## WORK ITEM
Output all of the records exactly, word for word.

Start of Block
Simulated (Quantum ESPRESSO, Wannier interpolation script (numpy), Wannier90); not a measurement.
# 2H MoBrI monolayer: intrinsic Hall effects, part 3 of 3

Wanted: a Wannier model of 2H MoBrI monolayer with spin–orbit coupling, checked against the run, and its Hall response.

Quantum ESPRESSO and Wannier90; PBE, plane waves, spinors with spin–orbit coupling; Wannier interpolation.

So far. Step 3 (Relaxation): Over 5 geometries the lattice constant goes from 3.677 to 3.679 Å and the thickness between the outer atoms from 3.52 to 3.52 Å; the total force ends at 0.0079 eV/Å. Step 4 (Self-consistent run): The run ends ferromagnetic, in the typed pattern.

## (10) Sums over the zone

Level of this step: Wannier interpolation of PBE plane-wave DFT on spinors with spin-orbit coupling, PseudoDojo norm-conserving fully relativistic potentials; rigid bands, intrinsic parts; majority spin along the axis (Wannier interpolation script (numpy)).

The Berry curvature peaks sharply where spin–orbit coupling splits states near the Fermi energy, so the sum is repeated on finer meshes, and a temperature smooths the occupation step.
End of Block

## RESPONSE AREA
Simulated (Quantum ESPRESSO, Wannier interpolation script (numpy), Wannier90); not a measurement.
# 2H MoBrI monolayer: intrinsic Hall effects, part 3 of 3

Wanted: a Wannier model of 2H MoBrI monolayer with spin–orbit coupling, checked against the run, and its Hall response.

Quantum ESPRESSO and Wannier90; PBE, plane waves, spinors with spin–orbit coupling; Wannier interpolation.

So far. Step 3 (Relaxation): Over 5 geometries the lattice constant goes from 3.677 to 3.679 Å and the thickness between the outer atoms from 3.52 to 3.52 Å; the total force ends at 0.0079 eV/Å. Step 4 (Self-consistent run): The run ends ferromagnetic, in the typed pattern.

## (10) Sums over the zone

Level of this step: Wannier interpolation of PBE plane-wave DFT on spinors with spin-orbit coupling, PseudoDojo norm-conserving fully relativistic potentials; rigid bands, intrinsic parts; majority spin along the axis (Wannier interpolation script (numpy)).

The Berry curvature peaks sharply where spin–orbit coupling splits states near the Fermi energy, so the sum is repeated on finer meshes, and a temperature smooths the occupation step.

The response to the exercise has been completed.